» **ASSIGNED TASK**
Would you write the data out once more, exactly as it is?

» **SUPPLIED DATA**
== == ==

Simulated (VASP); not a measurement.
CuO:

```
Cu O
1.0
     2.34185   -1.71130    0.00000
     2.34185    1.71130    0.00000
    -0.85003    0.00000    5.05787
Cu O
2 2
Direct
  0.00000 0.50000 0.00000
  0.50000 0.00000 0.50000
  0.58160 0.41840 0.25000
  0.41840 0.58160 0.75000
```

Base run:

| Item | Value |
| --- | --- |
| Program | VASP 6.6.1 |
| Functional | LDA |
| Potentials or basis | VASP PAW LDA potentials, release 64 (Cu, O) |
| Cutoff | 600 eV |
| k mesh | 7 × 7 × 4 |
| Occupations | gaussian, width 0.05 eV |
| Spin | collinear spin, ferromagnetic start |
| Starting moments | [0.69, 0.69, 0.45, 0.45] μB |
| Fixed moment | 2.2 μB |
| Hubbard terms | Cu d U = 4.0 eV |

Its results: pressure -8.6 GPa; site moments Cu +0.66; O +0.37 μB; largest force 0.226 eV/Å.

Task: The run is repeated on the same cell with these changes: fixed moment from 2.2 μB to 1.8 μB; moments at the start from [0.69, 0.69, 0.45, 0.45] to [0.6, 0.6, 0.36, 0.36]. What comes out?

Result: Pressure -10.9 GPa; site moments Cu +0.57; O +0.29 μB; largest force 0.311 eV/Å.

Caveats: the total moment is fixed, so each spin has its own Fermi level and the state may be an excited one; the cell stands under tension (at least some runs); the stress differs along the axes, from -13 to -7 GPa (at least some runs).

== == ==

» **YOUR SOLUTION**
Simulated (VASP); not a measurement.
CuO:

```
Cu O
1.0
     2.34185   -1.71130    0.00000
     2.34185    1.71130    0.00000
    -0.85003    0.00000    5.05787
Cu O
2 2
Direct
  0.00000 0.50000 0.00000
  0.50000 0.00000 0.50000
  0.58160 0.41840 0.25000
  0.41840 0.58160 0.75000
```

Base run:

| Item | Value |
| --- | --- |
| Program | VASP 6.6.1 |
| Functional | LDA |
| Potentials or basis | VASP PAW LDA potentials, release 64 (Cu, O) |
| Cutoff | 600 eV |
| k mesh | 7 × 7 × 4 |
| Occupations | gaussian, width 0.05 eV |
| Spin | collinear spin, ferromagnetic start |
| Starting moments | [0.69, 0.69, 0.45, 0.45] μB |
| Fixed moment | 2.2 μB |
| Hubbard terms | Cu d U = 4.0 eV |

Its results: pressure -8.6 GPa; site moments Cu +0.66; O +0.37 μB; largest force 0.226 eV/Å.

Task: The run is repeated on the same cell with these changes: fixed moment from 2.2 μB to 1.8 μB; moments at the start from [0.69, 0.69, 0.45, 0.45] to [0.6, 0.6, 0.36, 0.36]. What comes out?

Result: Pressure -10.9 GPa; site moments Cu +0.57; O +0.29 μB; largest force 0.311 eV/Å.

Caveats: the total moment is fixed, so each spin has its own Fermi level and the state may be an excited one; the cell stands under tension (at least some runs); the stress differs along the axes, from -13 to -7 GPa (at least some runs).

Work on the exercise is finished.